--- START ---

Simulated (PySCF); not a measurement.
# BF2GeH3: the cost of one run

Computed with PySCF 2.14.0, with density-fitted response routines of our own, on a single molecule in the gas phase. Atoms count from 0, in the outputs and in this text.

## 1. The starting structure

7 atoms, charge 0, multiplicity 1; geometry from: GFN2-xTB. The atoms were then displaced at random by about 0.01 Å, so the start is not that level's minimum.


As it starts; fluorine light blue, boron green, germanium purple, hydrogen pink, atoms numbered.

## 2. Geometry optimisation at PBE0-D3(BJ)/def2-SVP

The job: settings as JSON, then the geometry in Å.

--- END ---

Retype the entries. Every line must match exactly.

WORKED SOLUTION —
Simulated (PySCF); not a measurement.
# BF2GeH3: the cost of one run

Computed with PySCF 2.14.0, with density-fitted response routines of our own, on a single molecule in the gas phase. Atoms count from 0, in the outputs and in this text.

## 1. The starting structure

7 atoms, charge 0, multiplicity 1; geometry from: GFN2-xTB. The atoms were then displaced at random by about 0.01 Å, so the start is not that level's minimum.


As it starts; fluorine light blue, boron green, germanium purple, hydrogen pink, atoms numbered.

## 2. Geometry optimisation at PBE0-D3(BJ)/def2-SVP

The job: settings as JSON, then the geometry in Å.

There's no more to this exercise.